## DATASET:
╔══

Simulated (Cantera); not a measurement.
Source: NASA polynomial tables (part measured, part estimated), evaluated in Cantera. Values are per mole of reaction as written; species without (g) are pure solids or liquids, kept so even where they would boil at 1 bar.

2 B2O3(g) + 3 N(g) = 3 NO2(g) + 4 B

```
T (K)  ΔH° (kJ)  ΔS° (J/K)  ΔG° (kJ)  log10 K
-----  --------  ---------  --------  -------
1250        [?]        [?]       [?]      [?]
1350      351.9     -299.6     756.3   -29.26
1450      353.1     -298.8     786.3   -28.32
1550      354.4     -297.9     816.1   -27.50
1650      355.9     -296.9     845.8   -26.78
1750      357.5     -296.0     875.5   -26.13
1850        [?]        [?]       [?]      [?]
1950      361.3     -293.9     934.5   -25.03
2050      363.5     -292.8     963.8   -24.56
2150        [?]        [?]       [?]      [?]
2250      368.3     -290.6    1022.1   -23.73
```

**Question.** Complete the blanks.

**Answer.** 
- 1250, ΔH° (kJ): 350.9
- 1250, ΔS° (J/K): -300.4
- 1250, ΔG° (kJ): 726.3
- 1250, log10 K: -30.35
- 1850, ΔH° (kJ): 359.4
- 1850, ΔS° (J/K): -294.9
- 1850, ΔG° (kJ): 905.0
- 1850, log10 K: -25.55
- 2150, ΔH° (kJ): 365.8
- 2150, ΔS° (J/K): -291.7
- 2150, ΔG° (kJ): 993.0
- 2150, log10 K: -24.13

╚══

## BRIEF:
Restate the entries above word for word, beginning with their first line and ending with the line holding "- 2150, ΔG° (kJ): 993.0"; omit everything else.

## TASK SOLUTION:
Simulated (Cantera); not a measurement.
Source: NASA polynomial tables (part measured, part estimated), evaluated in Cantera. Values are per mole of reaction as written; species without (g) are pure solids or liquids, kept so even where they would boil at 1 bar.

2 B2O3(g) + 3 N(g) = 3 NO2(g) + 4 B

```
T (K)  ΔH° (kJ)  ΔS° (J/K)  ΔG° (kJ)  log10 K
-----  --------  ---------  --------  -------
1250        [?]        [?]       [?]      [?]
1350      351.9     -299.6     756.3   -29.26
1450      353.1     -298.8     786.3   -28.32
1550      354.4     -297.9     816.1   -27.50
1650      355.9     -296.9     845.8   -26.78
1750      357.5     -296.0     875.5   -26.13
1850        [?]        [?]       [?]      [?]
1950      361.3     -293.9     934.5   -25.03
2050      363.5     -292.8     963.8   -24.56
2150        [?]        [?]       [?]      [?]
2250      368.3     -290.6    1022.1   -23.73
```

**Question.** Complete the blanks.

**Answer.** 
- 1250, ΔH° (kJ): 350.9
- 1250, ΔS° (J/K): -300.4
- 1250, ΔG° (kJ): 726.3
- 1250, log10 K: -30.35
- 1850, ΔH° (kJ): 359.4
- 1850, ΔS° (J/K): -294.9
- 1850, ΔG° (kJ): 905.0
- 1850, log10 K: -25.55
- 2150, ΔH° (kJ): 365.8
- 2150, ΔS° (J/K): -291.7
- 2150, ΔG° (kJ): 993.0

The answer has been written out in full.